▶ _Activity_: Repeat the data exactly, please.

┄┄┄┄┄┄┄┄┄┄

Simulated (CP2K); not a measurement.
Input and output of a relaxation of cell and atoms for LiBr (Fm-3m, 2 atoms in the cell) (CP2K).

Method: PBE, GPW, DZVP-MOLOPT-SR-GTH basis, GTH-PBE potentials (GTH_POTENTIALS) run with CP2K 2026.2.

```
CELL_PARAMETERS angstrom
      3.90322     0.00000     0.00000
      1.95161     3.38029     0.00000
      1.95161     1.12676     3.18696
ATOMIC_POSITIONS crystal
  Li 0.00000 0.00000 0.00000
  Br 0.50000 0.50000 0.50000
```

┄┄┄┄┄┄┄┄┄┄

▶ _Your solution_:
Simulated (CP2K); not a measurement.
Input and output of a relaxation of cell and atoms for LiBr (Fm-3m, 2 atoms in the cell) (CP2K).

Method: PBE, GPW, DZVP-MOLOPT-SR-GTH basis, GTH-PBE potentials (GTH_POTENTIALS) run with CP2K 2026.2.

```
CELL_PARAMETERS angstrom
      3.90322     0.00000     0.00000
      1.95161     3.38029     0.00000
      1.95161     1.12676     3.18696
ATOMIC_POSITIONS crystal
  Li 0.00000 0.00000 0.00000
  Br 0.50000 0.50000 0.50000
```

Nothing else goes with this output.